**** Data ****
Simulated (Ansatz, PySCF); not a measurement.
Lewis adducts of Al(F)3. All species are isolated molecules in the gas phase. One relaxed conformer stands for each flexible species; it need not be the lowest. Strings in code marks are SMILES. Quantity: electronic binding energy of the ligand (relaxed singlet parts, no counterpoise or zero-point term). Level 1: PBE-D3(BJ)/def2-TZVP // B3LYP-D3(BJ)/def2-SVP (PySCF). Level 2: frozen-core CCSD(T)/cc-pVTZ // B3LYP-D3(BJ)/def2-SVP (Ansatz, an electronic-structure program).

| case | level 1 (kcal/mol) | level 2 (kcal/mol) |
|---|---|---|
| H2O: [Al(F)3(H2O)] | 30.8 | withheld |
****

Output all preceding records character for character.

Simulated (Ansatz, PySCF); not a measurement.
Lewis adducts of Al(F)3. All species are isolated molecules in the gas phase. One relaxed conformer stands for each flexible species; it need not be the lowest. Strings in code marks are SMILES. Quantity: electronic binding energy of the ligand (relaxed singlet parts, no counterpoise or zero-point term). Level 1: PBE-D3(BJ)/def2-TZVP // B3LYP-D3(BJ)/def2-SVP (PySCF). Level 2: frozen-core CCSD(T)/cc-pVTZ // B3LYP-D3(BJ)/def2-SVP (Ansatz, an electronic-structure program).

| case | level 1 (kcal/mol) | level 2 (kcal/mol) |
|---|---|---|
| H2O: [Al(F)3(H2O)] | 30.8 | withheld |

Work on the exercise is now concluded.